_Exercise_
Please repeat the records below exactly, from the first line through the line containing "Output of the", and nothing more.

_Entries shown_
+ + + +

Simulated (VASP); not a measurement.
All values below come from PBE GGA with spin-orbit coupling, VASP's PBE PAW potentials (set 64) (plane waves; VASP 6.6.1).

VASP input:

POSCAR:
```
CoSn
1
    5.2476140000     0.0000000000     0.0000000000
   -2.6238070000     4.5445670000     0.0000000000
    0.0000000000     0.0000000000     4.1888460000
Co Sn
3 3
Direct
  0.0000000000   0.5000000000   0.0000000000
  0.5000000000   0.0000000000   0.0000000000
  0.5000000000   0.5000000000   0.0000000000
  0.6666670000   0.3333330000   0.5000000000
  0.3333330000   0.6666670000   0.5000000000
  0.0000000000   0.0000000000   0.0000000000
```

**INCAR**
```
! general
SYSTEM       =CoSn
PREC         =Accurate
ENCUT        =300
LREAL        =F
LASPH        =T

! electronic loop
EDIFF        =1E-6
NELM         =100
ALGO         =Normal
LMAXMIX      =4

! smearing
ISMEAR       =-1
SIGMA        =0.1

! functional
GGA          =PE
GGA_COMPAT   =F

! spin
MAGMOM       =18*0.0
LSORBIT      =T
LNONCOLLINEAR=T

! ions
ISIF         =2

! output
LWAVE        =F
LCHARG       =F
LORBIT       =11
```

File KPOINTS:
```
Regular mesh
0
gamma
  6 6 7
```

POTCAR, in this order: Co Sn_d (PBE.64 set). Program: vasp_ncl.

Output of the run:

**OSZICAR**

+ + + +

_Your solution_
Simulated (VASP); not a measurement.
All values below come from PBE GGA with spin-orbit coupling, VASP's PBE PAW potentials (set 64) (plane waves; VASP 6.6.1).

VASP input:

POSCAR:
```
CoSn
1
    5.2476140000     0.0000000000     0.0000000000
   -2.6238070000     4.5445670000     0.0000000000
    0.0000000000     0.0000000000     4.1888460000
Co Sn
3 3
Direct
  0.0000000000   0.5000000000   0.0000000000
  0.5000000000   0.0000000000   0.0000000000
  0.5000000000   0.5000000000   0.0000000000
  0.6666670000   0.3333330000   0.5000000000
  0.3333330000   0.6666670000   0.5000000000
  0.0000000000   0.0000000000   0.0000000000
```

**INCAR**
```
! general
SYSTEM       =CoSn
PREC         =Accurate
ENCUT        =300
LREAL        =F
LASPH        =T

! electronic loop
EDIFF        =1E-6
NELM         =100
ALGO         =Normal
LMAXMIX      =4

! smearing
ISMEAR       =-1
SIGMA        =0.1

! functional
GGA          =PE
GGA_COMPAT   =F

! spin
MAGMOM       =18*0.0
LSORBIT      =T
LNONCOLLINEAR=T

! ions
ISIF         =2

! output
LWAVE        =F
LCHARG       =F
LORBIT       =11
```

File KPOINTS:
```
Regular mesh
0
gamma
  6 6 7
```

POTCAR, in this order: Co Sn_d (PBE.64 set). Program: vasp_ncl.

Output of the run:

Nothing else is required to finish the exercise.